DATA TO EXAMINE Block Start

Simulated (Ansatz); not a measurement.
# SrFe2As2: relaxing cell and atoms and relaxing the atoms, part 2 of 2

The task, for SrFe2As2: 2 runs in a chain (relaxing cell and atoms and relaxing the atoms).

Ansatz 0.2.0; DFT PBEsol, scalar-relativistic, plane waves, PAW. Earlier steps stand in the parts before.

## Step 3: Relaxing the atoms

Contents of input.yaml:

DATA TO EXAMINE Block End

> **WORK ORDER**: Could you retype all of the entries exactly, leaving none out?

> **TASK ANSWER**:
Simulated (Ansatz); not a measurement.
# SrFe2As2: relaxing cell and atoms and relaxing the atoms, part 2 of 2

The task, for SrFe2As2: 2 runs in a chain (relaxing cell and atoms and relaxing the atoms).

Ansatz 0.2.0; DFT PBEsol, scalar-relativistic, plane waves, PAW. Earlier steps stand in the parts before.

## Step 3: Relaxing the atoms

Contents of input.yaml:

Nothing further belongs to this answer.